Assignment: Each line from the first down to the one containing "With the program's" should be returned exactly as it appears below.

Data:
>>>

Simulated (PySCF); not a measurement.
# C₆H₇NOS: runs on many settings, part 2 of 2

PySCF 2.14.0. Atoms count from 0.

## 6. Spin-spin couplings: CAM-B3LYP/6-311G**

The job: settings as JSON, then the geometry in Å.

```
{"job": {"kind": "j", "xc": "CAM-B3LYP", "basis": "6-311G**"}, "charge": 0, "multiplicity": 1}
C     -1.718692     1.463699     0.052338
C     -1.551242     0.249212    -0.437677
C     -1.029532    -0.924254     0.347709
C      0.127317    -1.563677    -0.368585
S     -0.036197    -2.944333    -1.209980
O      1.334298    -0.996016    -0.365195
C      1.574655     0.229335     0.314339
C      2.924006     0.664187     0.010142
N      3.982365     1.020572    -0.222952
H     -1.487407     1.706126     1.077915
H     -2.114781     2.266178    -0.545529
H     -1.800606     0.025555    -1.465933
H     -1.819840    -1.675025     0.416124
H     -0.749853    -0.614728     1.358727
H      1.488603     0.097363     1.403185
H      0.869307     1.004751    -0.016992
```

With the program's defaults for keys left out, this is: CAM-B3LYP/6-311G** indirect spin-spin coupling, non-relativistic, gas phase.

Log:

<<<

Task output:
Simulated (PySCF); not a measurement.
# C₆H₇NOS: runs on many settings, part 2 of 2

PySCF 2.14.0. Atoms count from 0.

## 6. Spin-spin couplings: CAM-B3LYP/6-311G**

The job: settings as JSON, then the geometry in Å.

```
{"job": {"kind": "j", "xc": "CAM-B3LYP", "basis": "6-311G**"}, "charge": 0, "multiplicity": 1}
C     -1.718692     1.463699     0.052338
C     -1.551242     0.249212    -0.437677
C     -1.029532    -0.924254     0.347709
C      0.127317    -1.563677    -0.368585
S     -0.036197    -2.944333    -1.209980
O      1.334298    -0.996016    -0.365195
C      1.574655     0.229335     0.314339
C      2.924006     0.664187     0.010142
N      3.982365     1.020572    -0.222952
H     -1.487407     1.706126     1.077915
H     -2.114781     2.266178    -0.545529
H     -1.800606     0.025555    -1.465933
H     -1.819840    -1.675025     0.416124
H     -0.749853    -0.614728     1.358727
H      1.488603     0.097363     1.403185
H      0.869307     1.004751    -0.016992
```

With the program's defaults for keys left out, this is: CAM-B3LYP/6-311G** indirect spin-spin coupling, non-relativistic, gas phase.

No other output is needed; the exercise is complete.